Requirement:
As you work through the listing, transcribe every line exactly as it reads.

Given data:
*** Block opens ***

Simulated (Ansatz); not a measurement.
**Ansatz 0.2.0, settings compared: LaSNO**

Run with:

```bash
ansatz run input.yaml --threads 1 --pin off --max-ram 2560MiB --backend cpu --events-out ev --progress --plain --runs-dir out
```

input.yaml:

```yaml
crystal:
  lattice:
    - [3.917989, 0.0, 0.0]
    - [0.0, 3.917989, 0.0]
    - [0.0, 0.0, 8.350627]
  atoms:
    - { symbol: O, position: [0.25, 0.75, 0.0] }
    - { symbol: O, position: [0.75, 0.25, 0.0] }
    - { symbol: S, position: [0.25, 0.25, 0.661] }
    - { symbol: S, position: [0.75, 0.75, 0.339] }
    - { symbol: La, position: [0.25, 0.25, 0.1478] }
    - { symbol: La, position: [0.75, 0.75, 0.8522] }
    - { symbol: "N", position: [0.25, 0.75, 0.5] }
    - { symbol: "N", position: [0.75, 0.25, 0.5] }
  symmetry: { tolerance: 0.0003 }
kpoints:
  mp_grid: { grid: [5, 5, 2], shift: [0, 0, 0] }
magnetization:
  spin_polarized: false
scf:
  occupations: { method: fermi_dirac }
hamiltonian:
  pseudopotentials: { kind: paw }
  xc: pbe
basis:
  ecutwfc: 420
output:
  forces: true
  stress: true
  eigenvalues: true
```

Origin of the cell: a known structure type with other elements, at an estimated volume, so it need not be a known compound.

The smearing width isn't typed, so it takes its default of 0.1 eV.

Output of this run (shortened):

*** Block closes ***

Written solution:
Simulated (Ansatz); not a measurement.
**Ansatz 0.2.0, settings compared: LaSNO**

Run with:

```bash
ansatz run input.yaml --threads 1 --pin off --max-ram 2560MiB --backend cpu --events-out ev --progress --plain --runs-dir out
```

input.yaml:

```yaml
crystal:
  lattice:
    - [3.917989, 0.0, 0.0]
    - [0.0, 3.917989, 0.0]
    - [0.0, 0.0, 8.350627]
  atoms:
    - { symbol: O, position: [0.25, 0.75, 0.0] }
    - { symbol: O, position: [0.75, 0.25, 0.0] }
    - { symbol: S, position: [0.25, 0.25, 0.661] }
    - { symbol: S, position: [0.75, 0.75, 0.339] }
    - { symbol: La, position: [0.25, 0.25, 0.1478] }
    - { symbol: La, position: [0.75, 0.75, 0.8522] }
    - { symbol: "N", position: [0.25, 0.75, 0.5] }
    - { symbol: "N", position: [0.75, 0.25, 0.5] }
  symmetry: { tolerance: 0.0003 }
kpoints:
  mp_grid: { grid: [5, 5, 2], shift: [0, 0, 0] }
magnetization:
  spin_polarized: false
scf:
  occupations: { method: fermi_dirac }
hamiltonian:
  pseudopotentials: { kind: paw }
  xc: pbe
basis:
  ecutwfc: 420
output:
  forces: true
  stress: true
  eigenvalues: true
```

Origin of the cell: a known structure type with other elements, at an estimated volume, so it need not be a known compound.

The smearing width isn't typed, so it takes its default of 0.1 eV.

Output of this run (shortened):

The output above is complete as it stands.